▶ Assignment: Give back all of the data unchanged. Keep every word as it is.

** Opening Material supplied block **

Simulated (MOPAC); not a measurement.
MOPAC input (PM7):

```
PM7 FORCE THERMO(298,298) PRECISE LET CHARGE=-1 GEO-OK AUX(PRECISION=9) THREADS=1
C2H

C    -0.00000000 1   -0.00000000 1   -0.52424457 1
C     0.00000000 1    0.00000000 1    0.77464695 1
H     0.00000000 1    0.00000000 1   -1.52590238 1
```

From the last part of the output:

** Closing Material supplied block **

▶ Exercise output:
Simulated (MOPAC); not a measurement.
MOPAC input (PM7):

```
PM7 FORCE THERMO(298,298) PRECISE LET CHARGE=-1 GEO-OK AUX(PRECISION=9) THREADS=1
C2H

C    -0.00000000 1   -0.00000000 1   -0.52424457 1
C     0.00000000 1    0.00000000 1    0.77464695 1
H     0.00000000 1    0.00000000 1   -1.52590238 1
```

From the last part of the output:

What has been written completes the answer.